▸ WORK REQUEST:
Stopping right after the line with "- Spin: not polarised", please reproduce the material below exactly from its first line.

▸ MATERIAL PROVIDED:
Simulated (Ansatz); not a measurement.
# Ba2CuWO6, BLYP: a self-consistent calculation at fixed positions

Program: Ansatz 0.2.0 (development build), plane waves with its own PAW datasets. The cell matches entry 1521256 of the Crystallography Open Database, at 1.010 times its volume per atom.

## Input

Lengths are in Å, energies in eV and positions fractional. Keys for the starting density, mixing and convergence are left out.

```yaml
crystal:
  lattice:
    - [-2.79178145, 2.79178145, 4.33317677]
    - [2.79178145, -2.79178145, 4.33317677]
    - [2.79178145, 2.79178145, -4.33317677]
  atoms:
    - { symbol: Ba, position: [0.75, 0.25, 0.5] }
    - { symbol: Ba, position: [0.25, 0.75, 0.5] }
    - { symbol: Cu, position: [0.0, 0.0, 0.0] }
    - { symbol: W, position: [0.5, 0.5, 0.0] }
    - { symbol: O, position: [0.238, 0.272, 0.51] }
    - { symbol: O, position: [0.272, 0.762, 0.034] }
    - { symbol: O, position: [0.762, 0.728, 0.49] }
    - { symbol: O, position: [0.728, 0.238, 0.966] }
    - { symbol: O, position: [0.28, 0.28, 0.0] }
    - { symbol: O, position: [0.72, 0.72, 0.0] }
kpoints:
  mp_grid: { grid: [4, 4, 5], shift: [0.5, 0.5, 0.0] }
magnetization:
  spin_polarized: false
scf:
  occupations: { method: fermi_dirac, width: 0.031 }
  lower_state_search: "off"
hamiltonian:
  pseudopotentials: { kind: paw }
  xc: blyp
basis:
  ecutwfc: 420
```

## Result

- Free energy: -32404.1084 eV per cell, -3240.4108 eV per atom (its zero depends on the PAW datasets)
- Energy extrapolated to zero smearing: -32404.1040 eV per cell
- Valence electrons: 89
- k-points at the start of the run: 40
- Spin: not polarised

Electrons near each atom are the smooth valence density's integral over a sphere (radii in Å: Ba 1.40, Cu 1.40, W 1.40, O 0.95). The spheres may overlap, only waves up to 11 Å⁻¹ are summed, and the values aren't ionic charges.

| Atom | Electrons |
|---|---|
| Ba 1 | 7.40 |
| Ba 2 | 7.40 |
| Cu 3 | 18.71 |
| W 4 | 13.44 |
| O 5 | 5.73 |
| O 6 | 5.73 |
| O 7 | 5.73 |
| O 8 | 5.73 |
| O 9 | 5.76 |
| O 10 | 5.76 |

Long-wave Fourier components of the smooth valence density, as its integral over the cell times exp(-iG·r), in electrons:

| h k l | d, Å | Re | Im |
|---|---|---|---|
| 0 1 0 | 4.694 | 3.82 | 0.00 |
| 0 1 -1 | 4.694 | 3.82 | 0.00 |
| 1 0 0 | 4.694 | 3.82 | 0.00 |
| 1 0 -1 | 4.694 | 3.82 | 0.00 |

▸ YOUR SOLUTION:
Simulated (Ansatz); not a measurement.
# Ba2CuWO6, BLYP: a self-consistent calculation at fixed positions

Program: Ansatz 0.2.0 (development build), plane waves with its own PAW datasets. The cell matches entry 1521256 of the Crystallography Open Database, at 1.010 times its volume per atom.

## Input

Lengths are in Å, energies in eV and positions fractional. Keys for the starting density, mixing and convergence are left out.

```yaml
crystal:
  lattice:
    - [-2.79178145, 2.79178145, 4.33317677]
    - [2.79178145, -2.79178145, 4.33317677]
    - [2.79178145, 2.79178145, -4.33317677]
  atoms:
    - { symbol: Ba, position: [0.75, 0.25, 0.5] }
    - { symbol: Ba, position: [0.25, 0.75, 0.5] }
    - { symbol: Cu, position: [0.0, 0.0, 0.0] }
    - { symbol: W, position: [0.5, 0.5, 0.0] }
    - { symbol: O, position: [0.238, 0.272, 0.51] }
    - { symbol: O, position: [0.272, 0.762, 0.034] }
    - { symbol: O, position: [0.762, 0.728, 0.49] }
    - { symbol: O, position: [0.728, 0.238, 0.966] }
    - { symbol: O, position: [0.28, 0.28, 0.0] }
    - { symbol: O, position: [0.72, 0.72, 0.0] }
kpoints:
  mp_grid: { grid: [4, 4, 5], shift: [0.5, 0.5, 0.0] }
magnetization:
  spin_polarized: false
scf:
  occupations: { method: fermi_dirac, width: 0.031 }
  lower_state_search: "off"
hamiltonian:
  pseudopotentials: { kind: paw }
  xc: blyp
basis:
  ecutwfc: 420
```

## Result

- Free energy: -32404.1084 eV per cell, -3240.4108 eV per atom (its zero depends on the PAW datasets)
- Energy extrapolated to zero smearing: -32404.1040 eV per cell
- Valence electrons: 89
- k-points at the start of the run: 40
- Spin: not polarised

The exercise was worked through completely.